Starting at the line containing "Question: What does" and ending at the line containing "Answer: Not on", print every line of the material below exactly, both ends included, and stop there.

..............................

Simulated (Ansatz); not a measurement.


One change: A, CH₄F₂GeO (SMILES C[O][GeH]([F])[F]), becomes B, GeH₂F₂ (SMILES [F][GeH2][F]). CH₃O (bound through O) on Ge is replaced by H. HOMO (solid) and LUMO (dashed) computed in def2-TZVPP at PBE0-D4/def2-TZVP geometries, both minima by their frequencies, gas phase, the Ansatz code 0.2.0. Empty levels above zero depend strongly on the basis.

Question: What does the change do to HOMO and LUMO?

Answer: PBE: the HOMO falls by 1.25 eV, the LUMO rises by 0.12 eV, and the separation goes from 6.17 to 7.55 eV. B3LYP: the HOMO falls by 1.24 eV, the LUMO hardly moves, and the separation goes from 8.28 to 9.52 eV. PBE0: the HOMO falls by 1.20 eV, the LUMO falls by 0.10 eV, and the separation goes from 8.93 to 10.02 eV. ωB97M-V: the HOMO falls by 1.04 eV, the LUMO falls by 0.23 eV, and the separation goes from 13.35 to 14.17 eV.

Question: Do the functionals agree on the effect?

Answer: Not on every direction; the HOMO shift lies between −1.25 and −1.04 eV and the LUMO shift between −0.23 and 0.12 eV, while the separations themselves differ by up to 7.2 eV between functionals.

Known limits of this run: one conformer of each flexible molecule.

..............................

Result>
Question: What does the change do to HOMO and LUMO?

Answer: PBE: the HOMO falls by 1.25 eV, the LUMO rises by 0.12 eV, and the separation goes from 6.17 to 7.55 eV. B3LYP: the HOMO falls by 1.24 eV, the LUMO hardly moves, and the separation goes from 8.28 to 9.52 eV. PBE0: the HOMO falls by 1.20 eV, the LUMO falls by 0.10 eV, and the separation goes from 8.93 to 10.02 eV. ωB97M-V: the HOMO falls by 1.04 eV, the LUMO falls by 0.23 eV, and the separation goes from 13.35 to 14.17 eV.

Question: Do the functionals agree on the effect?

Answer: Not on every direction; the HOMO shift lies between −1.25 and −1.04 eV and the LUMO shift between −0.23 and 0.12 eV, while the separations themselves differ by up to 7.2 eV between functionals.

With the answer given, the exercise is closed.